─── EXTRACTED DATA ───

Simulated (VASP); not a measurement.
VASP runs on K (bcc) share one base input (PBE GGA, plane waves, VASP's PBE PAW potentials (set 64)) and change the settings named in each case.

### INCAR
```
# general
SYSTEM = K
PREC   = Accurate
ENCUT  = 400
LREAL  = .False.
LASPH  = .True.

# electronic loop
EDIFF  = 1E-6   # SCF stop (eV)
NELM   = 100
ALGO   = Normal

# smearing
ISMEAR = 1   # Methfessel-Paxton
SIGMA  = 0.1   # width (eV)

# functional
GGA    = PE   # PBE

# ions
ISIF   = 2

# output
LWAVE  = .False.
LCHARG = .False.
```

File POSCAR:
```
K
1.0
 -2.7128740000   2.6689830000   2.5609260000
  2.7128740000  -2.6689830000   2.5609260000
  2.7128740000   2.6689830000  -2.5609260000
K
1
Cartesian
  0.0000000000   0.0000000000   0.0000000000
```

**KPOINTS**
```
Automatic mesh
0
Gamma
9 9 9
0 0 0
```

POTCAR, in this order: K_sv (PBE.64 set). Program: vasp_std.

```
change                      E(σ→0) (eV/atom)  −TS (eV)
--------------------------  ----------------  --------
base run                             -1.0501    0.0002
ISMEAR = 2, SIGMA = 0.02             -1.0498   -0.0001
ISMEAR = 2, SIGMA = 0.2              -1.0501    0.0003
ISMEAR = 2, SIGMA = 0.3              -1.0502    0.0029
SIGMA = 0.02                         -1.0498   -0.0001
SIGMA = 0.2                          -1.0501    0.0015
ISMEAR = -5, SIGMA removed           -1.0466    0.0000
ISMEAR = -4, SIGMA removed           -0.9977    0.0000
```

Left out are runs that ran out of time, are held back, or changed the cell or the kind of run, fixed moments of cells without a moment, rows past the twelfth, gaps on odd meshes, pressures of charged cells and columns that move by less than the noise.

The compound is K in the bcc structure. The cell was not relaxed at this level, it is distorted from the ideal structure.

───

> WORK REQUEST
What is asked for is an exact copy of the lines above from the one containing "POTCAR, in this" through the one containing "Left out are", and only those.

> WORKED SOLUTION
POTCAR, in this order: K_sv (PBE.64 set). Program: vasp_std.

```
change                      E(σ→0) (eV/atom)  −TS (eV)
--------------------------  ----------------  --------
base run                             -1.0501    0.0002
ISMEAR = 2, SIGMA = 0.02             -1.0498   -0.0001
ISMEAR = 2, SIGMA = 0.2              -1.0501    0.0003
ISMEAR = 2, SIGMA = 0.3              -1.0502    0.0029
SIGMA = 0.02                         -1.0498   -0.0001
SIGMA = 0.2                          -1.0501    0.0015
ISMEAR = -5, SIGMA removed           -1.0466    0.0000
ISMEAR = -4, SIGMA removed           -0.9977    0.0000
```

Left out are runs that ran out of time, are held back, or changed the cell or the kind of run, fixed moments of cells without a moment, rows past the twelfth, gaps on odd meshes, pressures of charged cells and columns that move by less than the noise.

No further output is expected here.